● **ACTIVITY**
Would you please repeat the material exactly, from the first line to the last?

BEGIN DATA SUPPLIED

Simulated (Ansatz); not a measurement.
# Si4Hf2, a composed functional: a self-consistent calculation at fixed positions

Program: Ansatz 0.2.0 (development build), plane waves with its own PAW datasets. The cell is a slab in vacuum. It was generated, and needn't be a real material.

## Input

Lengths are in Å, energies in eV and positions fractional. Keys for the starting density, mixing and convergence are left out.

END DATA SUPPLIED

● **WRITTEN ANSWER**
Simulated (Ansatz); not a measurement.
# Si4Hf2, a composed functional: a self-consistent calculation at fixed positions

Program: Ansatz 0.2.0 (development build), plane waves with its own PAW datasets. The cell is a slab in vacuum. It was generated, and needn't be a real material.

## Input

Lengths are in Å, energies in eV and positions fractional. Keys for the starting density, mixing and convergence are left out.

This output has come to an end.